--- INFORMATION SUPPLIED Enclosed Below ---

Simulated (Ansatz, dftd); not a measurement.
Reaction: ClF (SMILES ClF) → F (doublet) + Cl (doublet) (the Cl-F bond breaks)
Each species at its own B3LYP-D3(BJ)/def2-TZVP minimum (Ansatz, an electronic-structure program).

--- End of Enclosed INFORMATION SUPPLIED ---

## EXERCISE
Copy every line above exactly.

## REPLY
Simulated (Ansatz, dftd); not a measurement.
Reaction: ClF (SMILES ClF) → F (doublet) + Cl (doublet) (the Cl-F bond breaks)
Each species at its own B3LYP-D3(BJ)/def2-TZVP minimum (Ansatz, an electronic-structure program).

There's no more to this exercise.